▸ Dataset records
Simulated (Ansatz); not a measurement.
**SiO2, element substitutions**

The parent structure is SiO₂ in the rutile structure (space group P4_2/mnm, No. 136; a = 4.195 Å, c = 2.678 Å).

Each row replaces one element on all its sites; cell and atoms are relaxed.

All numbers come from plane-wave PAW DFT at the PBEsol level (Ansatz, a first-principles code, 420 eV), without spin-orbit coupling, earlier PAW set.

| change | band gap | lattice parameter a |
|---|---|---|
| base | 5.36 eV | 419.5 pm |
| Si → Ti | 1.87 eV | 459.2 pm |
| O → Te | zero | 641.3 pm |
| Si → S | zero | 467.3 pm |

▸ Required action
Your task is to quote all of the data word for word.

▸ Your response
Simulated (Ansatz); not a measurement.
**SiO2, element substitutions**

The parent structure is SiO₂ in the rutile structure (space group P4_2/mnm, No. 136; a = 4.195 Å, c = 2.678 Å).

Each row replaces one element on all its sites; cell and atoms are relaxed.

All numbers come from plane-wave PAW DFT at the PBEsol level (Ansatz, a first-principles code, 420 eV), without spin-orbit coupling, earlier PAW set.

| change | band gap | lattice parameter a |
|---|---|---|
| base | 5.36 eV | 419.5 pm |
| Si → Ti | 1.87 eV | 459.2 pm |
| O → Te | zero | 641.3 pm |
| Si → S | zero | 467.3 pm |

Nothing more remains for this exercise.